## Dataset extract
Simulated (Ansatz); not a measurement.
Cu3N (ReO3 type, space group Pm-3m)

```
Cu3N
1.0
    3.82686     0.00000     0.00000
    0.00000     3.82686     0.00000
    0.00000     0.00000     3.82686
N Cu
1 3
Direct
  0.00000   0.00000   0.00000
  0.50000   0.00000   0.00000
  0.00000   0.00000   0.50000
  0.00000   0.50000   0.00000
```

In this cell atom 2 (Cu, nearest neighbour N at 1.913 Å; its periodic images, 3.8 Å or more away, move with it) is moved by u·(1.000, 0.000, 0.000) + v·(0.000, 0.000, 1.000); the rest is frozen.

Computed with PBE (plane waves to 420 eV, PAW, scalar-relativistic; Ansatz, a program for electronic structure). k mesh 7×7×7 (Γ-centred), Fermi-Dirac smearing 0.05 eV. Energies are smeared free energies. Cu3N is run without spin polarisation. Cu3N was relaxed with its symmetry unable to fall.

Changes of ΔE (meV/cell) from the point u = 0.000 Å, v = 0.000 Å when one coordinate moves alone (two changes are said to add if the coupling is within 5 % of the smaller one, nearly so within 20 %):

## Assigned task
Print each entry exactly as it was written.

## Written response
Simulated (Ansatz); not a measurement.
Cu3N (ReO3 type, space group Pm-3m)

```
Cu3N
1.0
    3.82686     0.00000     0.00000
    0.00000     3.82686     0.00000
    0.00000     0.00000     3.82686
N Cu
1 3
Direct
  0.00000   0.00000   0.00000
  0.50000   0.00000   0.00000
  0.00000   0.00000   0.50000
  0.00000   0.50000   0.00000
```

In this cell atom 2 (Cu, nearest neighbour N at 1.913 Å; its periodic images, 3.8 Å or more away, move with it) is moved by u·(1.000, 0.000, 0.000) + v·(0.000, 0.000, 1.000); the rest is frozen.

Computed with PBE (plane waves to 420 eV, PAW, scalar-relativistic; Ansatz, a program for electronic structure). k mesh 7×7×7 (Γ-centred), Fermi-Dirac smearing 0.05 eV. Energies are smeared free energies. Cu3N is run without spin polarisation. Cu3N was relaxed with its symmetry unable to fall.

Changes of ΔE (meV/cell) from the point u = 0.000 Å, v = 0.000 Å when one coordinate moves alone (two changes are said to add if the coupling is within 5 % of the smaller one, nearly so within 20 %):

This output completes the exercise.